▸ WORK ORDER: The answer must be an exact copy of every entry.

▸ ENTRIES PROVIDED:
╔══
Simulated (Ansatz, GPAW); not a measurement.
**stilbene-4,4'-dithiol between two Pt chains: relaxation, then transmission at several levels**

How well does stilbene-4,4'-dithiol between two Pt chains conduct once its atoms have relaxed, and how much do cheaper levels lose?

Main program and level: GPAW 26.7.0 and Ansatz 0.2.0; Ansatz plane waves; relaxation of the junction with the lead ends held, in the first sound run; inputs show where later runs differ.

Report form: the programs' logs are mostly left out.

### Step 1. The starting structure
╚══

▸ EXERCISE OUTPUT:
Simulated (Ansatz, GPAW); not a measurement.
**stilbene-4,4'-dithiol between two Pt chains: relaxation, then transmission at several levels**

How well does stilbene-4,4'-dithiol between two Pt chains conduct once its atoms have relaxed, and how much do cheaper levels lose?

Main program and level: GPAW 26.7.0 and Ansatz 0.2.0; Ansatz plane waves; relaxation of the junction with the lead ends held, in the first sound run; inputs show where later runs differ.

Report form: the programs' logs are mostly left out.

### Step 1. The starting structure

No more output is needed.